# Material shown

——

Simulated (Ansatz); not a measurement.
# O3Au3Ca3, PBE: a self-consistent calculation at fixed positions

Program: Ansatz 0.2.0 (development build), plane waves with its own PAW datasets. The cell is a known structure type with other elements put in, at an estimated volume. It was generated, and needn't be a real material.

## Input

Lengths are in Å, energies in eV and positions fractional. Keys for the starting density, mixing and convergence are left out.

——

# Work item
Without leaving anything out, repeat the data exactly.

# Worked solution
Simulated (Ansatz); not a measurement.
# O3Au3Ca3, PBE: a self-consistent calculation at fixed positions

Program: Ansatz 0.2.0 (development build), plane waves with its own PAW datasets. The cell is a known structure type with other elements put in, at an estimated volume. It was generated, and needn't be a real material.

## Input

Lengths are in Å, energies in eV and positions fractional. Keys for the starting density, mixing and convergence are left out.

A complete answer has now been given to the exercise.